**WORK TASK:** In the records that follow, the lines from the one containing "- Free energy: -22792.4286" to the one containing "- Spin: spinor", inclusive, are to be given again exactly.

● ● ● ● ● ● ●

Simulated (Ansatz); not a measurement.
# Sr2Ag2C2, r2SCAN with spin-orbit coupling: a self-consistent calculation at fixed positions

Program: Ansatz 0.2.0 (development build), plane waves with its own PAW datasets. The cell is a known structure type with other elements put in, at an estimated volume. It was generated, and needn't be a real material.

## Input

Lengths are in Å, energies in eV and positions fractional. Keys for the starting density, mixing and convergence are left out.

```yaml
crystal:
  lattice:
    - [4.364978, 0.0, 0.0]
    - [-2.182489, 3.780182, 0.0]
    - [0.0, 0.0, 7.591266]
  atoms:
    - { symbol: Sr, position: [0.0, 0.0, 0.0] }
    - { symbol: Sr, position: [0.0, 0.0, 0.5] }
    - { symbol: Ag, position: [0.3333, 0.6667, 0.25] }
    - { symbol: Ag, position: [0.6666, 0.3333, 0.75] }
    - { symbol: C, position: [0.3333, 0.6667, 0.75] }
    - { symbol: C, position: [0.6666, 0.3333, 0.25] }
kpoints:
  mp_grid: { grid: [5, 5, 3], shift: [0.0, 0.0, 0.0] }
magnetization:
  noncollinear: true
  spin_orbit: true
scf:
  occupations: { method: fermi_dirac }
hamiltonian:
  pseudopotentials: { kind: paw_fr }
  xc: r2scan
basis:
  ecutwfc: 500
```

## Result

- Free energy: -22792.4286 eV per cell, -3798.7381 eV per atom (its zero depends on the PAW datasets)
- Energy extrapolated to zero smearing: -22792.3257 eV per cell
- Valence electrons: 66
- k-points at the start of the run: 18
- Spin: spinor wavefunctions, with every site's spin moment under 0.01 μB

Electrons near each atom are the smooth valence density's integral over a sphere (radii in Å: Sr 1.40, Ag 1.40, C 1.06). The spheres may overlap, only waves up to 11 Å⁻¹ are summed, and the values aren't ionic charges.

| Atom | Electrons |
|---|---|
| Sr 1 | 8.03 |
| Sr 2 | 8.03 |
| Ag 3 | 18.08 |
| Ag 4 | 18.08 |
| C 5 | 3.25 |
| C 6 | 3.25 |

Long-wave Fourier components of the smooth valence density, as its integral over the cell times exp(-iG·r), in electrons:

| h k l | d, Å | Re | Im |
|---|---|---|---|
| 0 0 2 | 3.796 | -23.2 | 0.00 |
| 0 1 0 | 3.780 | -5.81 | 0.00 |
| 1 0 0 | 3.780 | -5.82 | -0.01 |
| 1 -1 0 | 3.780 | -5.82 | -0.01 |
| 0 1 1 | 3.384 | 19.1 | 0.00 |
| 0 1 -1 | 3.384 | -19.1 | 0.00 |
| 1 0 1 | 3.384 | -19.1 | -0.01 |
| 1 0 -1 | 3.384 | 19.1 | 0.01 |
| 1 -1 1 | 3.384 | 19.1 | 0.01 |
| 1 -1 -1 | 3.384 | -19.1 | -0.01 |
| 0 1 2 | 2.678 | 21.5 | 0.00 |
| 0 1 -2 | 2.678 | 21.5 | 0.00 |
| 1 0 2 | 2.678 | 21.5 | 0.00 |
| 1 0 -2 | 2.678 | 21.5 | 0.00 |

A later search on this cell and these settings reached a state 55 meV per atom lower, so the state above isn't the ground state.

● ● ● ● ● ● ●

**TASK SOLUTION:**
- Free energy: -22792.4286 eV per cell, -3798.7381 eV per atom (its zero depends on the PAW datasets)
- Energy extrapolated to zero smearing: -22792.3257 eV per cell
- Valence electrons: 66
- k-points at the start of the run: 18
- Spin: spinor wavefunctions, with every site's spin moment under 0.01 μB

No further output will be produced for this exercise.